### RECORDS SHOWN
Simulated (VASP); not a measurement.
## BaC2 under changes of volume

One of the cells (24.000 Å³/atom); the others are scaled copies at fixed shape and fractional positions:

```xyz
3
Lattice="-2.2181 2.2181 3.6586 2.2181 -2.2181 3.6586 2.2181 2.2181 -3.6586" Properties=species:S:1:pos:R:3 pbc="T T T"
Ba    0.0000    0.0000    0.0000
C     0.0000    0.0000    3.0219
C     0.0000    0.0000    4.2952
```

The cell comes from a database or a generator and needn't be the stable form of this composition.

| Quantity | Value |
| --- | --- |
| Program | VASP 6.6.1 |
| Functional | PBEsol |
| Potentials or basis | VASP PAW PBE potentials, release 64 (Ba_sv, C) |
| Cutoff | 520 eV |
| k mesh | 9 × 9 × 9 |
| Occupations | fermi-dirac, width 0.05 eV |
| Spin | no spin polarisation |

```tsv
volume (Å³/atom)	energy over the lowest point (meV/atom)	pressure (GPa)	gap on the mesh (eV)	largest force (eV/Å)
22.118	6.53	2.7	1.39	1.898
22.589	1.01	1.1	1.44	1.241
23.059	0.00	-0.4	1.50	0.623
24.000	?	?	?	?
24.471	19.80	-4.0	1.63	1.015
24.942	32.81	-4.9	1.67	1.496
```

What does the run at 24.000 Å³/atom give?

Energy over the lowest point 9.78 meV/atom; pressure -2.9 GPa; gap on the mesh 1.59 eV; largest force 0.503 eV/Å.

### WORK TASK
Please return exactly the lines from the opening line of the data above through the line with "What does the run at 24.000 Å³/atom give?", both included and nothing else.

### ANSWER BOX
Simulated (VASP); not a measurement.
## BaC2 under changes of volume

One of the cells (24.000 Å³/atom); the others are scaled copies at fixed shape and fractional positions:

```xyz
3
Lattice="-2.2181 2.2181 3.6586 2.2181 -2.2181 3.6586 2.2181 2.2181 -3.6586" Properties=species:S:1:pos:R:3 pbc="T T T"
Ba    0.0000    0.0000    0.0000
C     0.0000    0.0000    3.0219
C     0.0000    0.0000    4.2952
```

The cell comes from a database or a generator and needn't be the stable form of this composition.

| Quantity | Value |
| --- | --- |
| Program | VASP 6.6.1 |
| Functional | PBEsol |
| Potentials or basis | VASP PAW PBE potentials, release 64 (Ba_sv, C) |
| Cutoff | 520 eV |
| k mesh | 9 × 9 × 9 |
| Occupations | fermi-dirac, width 0.05 eV |
| Spin | no spin polarisation |

```tsv
volume (Å³/atom)	energy over the lowest point (meV/atom)	pressure (GPa)	gap on the mesh (eV)	largest force (eV/Å)
22.118	6.53	2.7	1.39	1.898
22.589	1.01	1.1	1.44	1.241
23.059	0.00	-0.4	1.50	0.623
24.000	?	?	?	?
24.471	19.80	-4.0	1.63	1.015
24.942	32.81	-4.9	1.67	1.496
```

What does the run at 24.000 Å³/atom give?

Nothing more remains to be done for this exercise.